_WORK INSTRUCTION:_
Go through the entries below and print each one exactly.

_EXTRACTED DATA:_
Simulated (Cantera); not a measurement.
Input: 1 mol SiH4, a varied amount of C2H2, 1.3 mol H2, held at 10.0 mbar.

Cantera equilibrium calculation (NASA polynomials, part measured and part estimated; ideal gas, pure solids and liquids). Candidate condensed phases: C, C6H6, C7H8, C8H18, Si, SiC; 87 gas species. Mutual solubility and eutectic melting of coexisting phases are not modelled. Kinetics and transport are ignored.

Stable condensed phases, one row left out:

_EXERCISE ANSWER:_
Simulated (Cantera); not a measurement.
Input: 1 mol SiH4, a varied amount of C2H2, 1.3 mol H2, held at 10.0 mbar.

Cantera equilibrium calculation (NASA polynomials, part measured and part estimated; ideal gas, pure solids and liquids). Candidate condensed phases: C, C6H6, C7H8, C8H18, Si, SiC; 87 gas species. Mutual solubility and eutectic melting of coexisting phases are not modelled. Kinetics and transport are ignored.

Stable condensed phases, one row left out:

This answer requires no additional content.